→ Task item: From the first line of the data below, repeat each line exactly until you reach the line with "Describe the path."; include that line too.

=== Begin Enclosure ===
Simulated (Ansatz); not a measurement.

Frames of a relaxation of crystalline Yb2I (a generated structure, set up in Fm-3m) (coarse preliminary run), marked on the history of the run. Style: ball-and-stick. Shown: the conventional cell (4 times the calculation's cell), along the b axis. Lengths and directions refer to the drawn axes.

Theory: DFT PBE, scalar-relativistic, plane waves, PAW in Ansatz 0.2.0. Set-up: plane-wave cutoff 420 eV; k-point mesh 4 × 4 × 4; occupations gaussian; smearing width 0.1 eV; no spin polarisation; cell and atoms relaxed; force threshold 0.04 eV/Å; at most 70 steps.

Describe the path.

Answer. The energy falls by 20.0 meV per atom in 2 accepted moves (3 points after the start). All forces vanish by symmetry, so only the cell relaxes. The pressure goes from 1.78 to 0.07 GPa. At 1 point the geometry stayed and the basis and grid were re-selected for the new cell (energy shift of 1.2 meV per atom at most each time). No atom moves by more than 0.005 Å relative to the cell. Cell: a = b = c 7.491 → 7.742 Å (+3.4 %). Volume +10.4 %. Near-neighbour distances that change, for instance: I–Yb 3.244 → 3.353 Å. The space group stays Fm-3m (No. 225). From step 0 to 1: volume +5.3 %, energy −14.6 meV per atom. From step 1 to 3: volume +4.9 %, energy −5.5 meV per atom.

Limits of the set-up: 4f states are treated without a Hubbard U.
=== End Enclosure ===

→ Solution:
Simulated (Ansatz); not a measurement.

Frames of a relaxation of crystalline Yb2I (a generated structure, set up in Fm-3m) (coarse preliminary run), marked on the history of the run. Style: ball-and-stick. Shown: the conventional cell (4 times the calculation's cell), along the b axis. Lengths and directions refer to the drawn axes.

Theory: DFT PBE, scalar-relativistic, plane waves, PAW in Ansatz 0.2.0. Set-up: plane-wave cutoff 420 eV; k-point mesh 4 × 4 × 4; occupations gaussian; smearing width 0.1 eV; no spin polarisation; cell and atoms relaxed; force threshold 0.04 eV/Å; at most 70 steps.

Describe the path.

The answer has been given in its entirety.